(Supplied data)
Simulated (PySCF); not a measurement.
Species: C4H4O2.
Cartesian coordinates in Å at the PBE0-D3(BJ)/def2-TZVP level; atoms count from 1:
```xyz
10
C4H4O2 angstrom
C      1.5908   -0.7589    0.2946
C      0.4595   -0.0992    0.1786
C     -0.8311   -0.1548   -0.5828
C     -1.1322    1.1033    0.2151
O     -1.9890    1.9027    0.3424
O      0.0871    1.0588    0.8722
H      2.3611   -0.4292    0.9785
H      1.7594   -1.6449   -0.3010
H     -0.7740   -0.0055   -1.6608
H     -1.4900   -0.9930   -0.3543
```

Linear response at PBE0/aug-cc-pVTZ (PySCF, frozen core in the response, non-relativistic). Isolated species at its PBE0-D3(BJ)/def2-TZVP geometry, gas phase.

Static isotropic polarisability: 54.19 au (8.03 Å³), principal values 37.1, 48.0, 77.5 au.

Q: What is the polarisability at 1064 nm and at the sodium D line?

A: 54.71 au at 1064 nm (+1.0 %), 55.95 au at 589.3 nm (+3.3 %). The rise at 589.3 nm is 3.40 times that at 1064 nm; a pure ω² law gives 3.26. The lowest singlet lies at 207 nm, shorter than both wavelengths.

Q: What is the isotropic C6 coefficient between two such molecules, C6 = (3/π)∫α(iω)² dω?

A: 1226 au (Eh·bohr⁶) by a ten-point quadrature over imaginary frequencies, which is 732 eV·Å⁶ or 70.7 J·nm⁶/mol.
(End Supplied data)

Exercise => Copy out each line of the records character for character.

Written reply =>
Simulated (PySCF); not a measurement.
Species: C4H4O2.
Cartesian coordinates in Å at the PBE0-D3(BJ)/def2-TZVP level; atoms count from 1:
```xyz
10
C4H4O2 angstrom
C      1.5908   -0.7589    0.2946
C      0.4595   -0.0992    0.1786
C     -0.8311   -0.1548   -0.5828
C     -1.1322    1.1033    0.2151
O     -1.9890    1.9027    0.3424
O      0.0871    1.0588    0.8722
H      2.3611   -0.4292    0.9785
H      1.7594   -1.6449   -0.3010
H     -0.7740   -0.0055   -1.6608
H     -1.4900   -0.9930   -0.3543
```

Linear response at PBE0/aug-cc-pVTZ (PySCF, frozen core in the response, non-relativistic). Isolated species at its PBE0-D3(BJ)/def2-TZVP geometry, gas phase.

Static isotropic polarisability: 54.19 au (8.03 Å³), principal values 37.1, 48.0, 77.5 au.

Q: What is the polarisability at 1064 nm and at the sodium D line?

A: 54.71 au at 1064 nm (+1.0 %), 55.95 au at 589.3 nm (+3.3 %). The rise at 589.3 nm is 3.40 times that at 1064 nm; a pure ω² law gives 3.26. The lowest singlet lies at 207 nm, shorter than both wavelengths.

Q: What is the isotropic C6 coefficient between two such molecules, C6 = (3/π)∫α(iω)² dω?

A: 1226 au (Eh·bohr⁶) by a ten-point quadrature over imaginary frequencies, which is 732 eV·Å⁶ or 70.7 J·nm⁶/mol.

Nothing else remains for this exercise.